Which lines come from the start of the records through the line that holds "Base method: PBEsol, default"? Write them out word for word.

------------------------

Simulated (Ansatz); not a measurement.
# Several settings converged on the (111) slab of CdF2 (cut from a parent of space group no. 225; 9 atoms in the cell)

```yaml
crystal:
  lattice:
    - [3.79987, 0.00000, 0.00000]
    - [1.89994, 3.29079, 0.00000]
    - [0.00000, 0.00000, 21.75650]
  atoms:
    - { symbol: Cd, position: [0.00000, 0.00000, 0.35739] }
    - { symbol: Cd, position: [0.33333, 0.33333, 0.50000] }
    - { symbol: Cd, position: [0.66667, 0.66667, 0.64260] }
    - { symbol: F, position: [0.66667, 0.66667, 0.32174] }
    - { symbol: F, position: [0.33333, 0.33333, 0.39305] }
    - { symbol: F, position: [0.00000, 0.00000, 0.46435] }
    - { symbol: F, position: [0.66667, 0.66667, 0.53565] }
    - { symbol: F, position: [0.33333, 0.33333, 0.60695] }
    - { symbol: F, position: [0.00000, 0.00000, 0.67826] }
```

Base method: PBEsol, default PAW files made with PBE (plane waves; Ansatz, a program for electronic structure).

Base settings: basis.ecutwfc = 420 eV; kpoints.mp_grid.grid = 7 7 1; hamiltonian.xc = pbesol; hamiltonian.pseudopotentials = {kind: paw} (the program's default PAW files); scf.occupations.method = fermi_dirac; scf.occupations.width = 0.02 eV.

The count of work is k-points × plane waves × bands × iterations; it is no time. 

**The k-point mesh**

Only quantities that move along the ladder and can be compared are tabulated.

------------------------

=== Expected answer ===
Simulated (Ansatz); not a measurement.
# Several settings converged on the (111) slab of CdF2 (cut from a parent of space group no. 225; 9 atoms in the cell)

```yaml
crystal:
  lattice:
    - [3.79987, 0.00000, 0.00000]
    - [1.89994, 3.29079, 0.00000]
    - [0.00000, 0.00000, 21.75650]
  atoms:
    - { symbol: Cd, position: [0.00000, 0.00000, 0.35739] }
    - { symbol: Cd, position: [0.33333, 0.33333, 0.50000] }
    - { symbol: Cd, position: [0.66667, 0.66667, 0.64260] }
    - { symbol: F, position: [0.66667, 0.66667, 0.32174] }
    - { symbol: F, position: [0.33333, 0.33333, 0.39305] }
    - { symbol: F, position: [0.00000, 0.00000, 0.46435] }
    - { symbol: F, position: [0.66667, 0.66667, 0.53565] }
    - { symbol: F, position: [0.33333, 0.33333, 0.60695] }
    - { symbol: F, position: [0.00000, 0.00000, 0.67826] }
```

Base method: PBEsol, default PAW files made with PBE (plane waves; Ansatz, a program for electronic structure).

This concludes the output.